» **Given data**
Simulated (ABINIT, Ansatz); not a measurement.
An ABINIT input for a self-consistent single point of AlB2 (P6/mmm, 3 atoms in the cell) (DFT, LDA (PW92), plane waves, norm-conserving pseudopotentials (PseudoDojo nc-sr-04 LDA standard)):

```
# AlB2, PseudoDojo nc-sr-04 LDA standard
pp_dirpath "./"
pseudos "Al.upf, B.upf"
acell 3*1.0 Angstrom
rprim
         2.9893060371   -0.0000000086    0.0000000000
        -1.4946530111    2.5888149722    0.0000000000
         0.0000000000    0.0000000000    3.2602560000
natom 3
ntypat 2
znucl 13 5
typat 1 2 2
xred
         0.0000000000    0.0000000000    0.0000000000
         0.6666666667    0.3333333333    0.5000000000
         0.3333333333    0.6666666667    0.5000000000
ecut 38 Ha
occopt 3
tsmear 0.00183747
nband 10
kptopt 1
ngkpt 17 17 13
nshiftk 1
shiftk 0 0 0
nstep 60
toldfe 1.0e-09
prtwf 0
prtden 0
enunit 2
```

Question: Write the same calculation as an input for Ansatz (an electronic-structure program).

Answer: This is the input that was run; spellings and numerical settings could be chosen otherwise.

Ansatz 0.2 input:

» **Exercise**
Reproduce exactly, and only, the lines from the start of the entries through the one that contains "Answer: This is".

» **Response area**
Simulated (ABINIT, Ansatz); not a measurement.
An ABINIT input for a self-consistent single point of AlB2 (P6/mmm, 3 atoms in the cell) (DFT, LDA (PW92), plane waves, norm-conserving pseudopotentials (PseudoDojo nc-sr-04 LDA standard)):

```
# AlB2, PseudoDojo nc-sr-04 LDA standard
pp_dirpath "./"
pseudos "Al.upf, B.upf"
acell 3*1.0 Angstrom
rprim
         2.9893060371   -0.0000000086    0.0000000000
        -1.4946530111    2.5888149722    0.0000000000
         0.0000000000    0.0000000000    3.2602560000
natom 3
ntypat 2
znucl 13 5
typat 1 2 2
xred
         0.0000000000    0.0000000000    0.0000000000
         0.6666666667    0.3333333333    0.5000000000
         0.3333333333    0.6666666667    0.5000000000
ecut 38 Ha
occopt 3
tsmear 0.00183747
nband 10
kptopt 1
ngkpt 17 17 13
nshiftk 1
shiftk 0 0 0
nstep 60
toldfe 1.0e-09
prtwf 0
prtden 0
enunit 2
```

Question: Write the same calculation as an input for Ansatz (an electronic-structure program).

Answer: This is the input that was run; spellings and numerical settings could be chosen otherwise.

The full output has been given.